## Assigned task
All records should be written out again exactly.

## Listed entries
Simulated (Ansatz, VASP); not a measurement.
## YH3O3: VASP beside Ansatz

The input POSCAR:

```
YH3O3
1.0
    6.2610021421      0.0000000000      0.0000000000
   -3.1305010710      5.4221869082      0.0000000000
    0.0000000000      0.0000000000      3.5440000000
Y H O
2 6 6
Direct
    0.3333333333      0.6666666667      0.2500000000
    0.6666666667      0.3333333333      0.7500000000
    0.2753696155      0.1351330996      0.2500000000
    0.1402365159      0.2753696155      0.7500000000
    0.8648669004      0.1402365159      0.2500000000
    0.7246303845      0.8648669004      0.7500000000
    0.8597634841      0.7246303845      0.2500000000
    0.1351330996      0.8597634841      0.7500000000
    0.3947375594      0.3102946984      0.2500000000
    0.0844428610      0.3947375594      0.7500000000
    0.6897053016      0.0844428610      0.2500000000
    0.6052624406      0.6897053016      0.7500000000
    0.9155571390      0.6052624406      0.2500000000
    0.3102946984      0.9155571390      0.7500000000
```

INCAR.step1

## Exercise result
Simulated (Ansatz, VASP); not a measurement.
## YH3O3: VASP beside Ansatz

The input POSCAR:

```
YH3O3
1.0
    6.2610021421      0.0000000000      0.0000000000
   -3.1305010710      5.4221869082      0.0000000000
    0.0000000000      0.0000000000      3.5440000000
Y H O
2 6 6
Direct
    0.3333333333      0.6666666667      0.2500000000
    0.6666666667      0.3333333333      0.7500000000
    0.2753696155      0.1351330996      0.2500000000
    0.1402365159      0.2753696155      0.7500000000
    0.8648669004      0.1402365159      0.2500000000
    0.7246303845      0.8648669004      0.7500000000
    0.8597634841      0.7246303845      0.2500000000
    0.1351330996      0.8597634841      0.7500000000
    0.3947375594      0.3102946984      0.2500000000
    0.0844428610      0.3947375594      0.7500000000
    0.6897053016      0.0844428610      0.2500000000
    0.6052624406      0.6897053016      0.7500000000
    0.9155571390      0.6052624406      0.2500000000
    0.3102946984      0.9155571390      0.7500000000
```

INCAR.step1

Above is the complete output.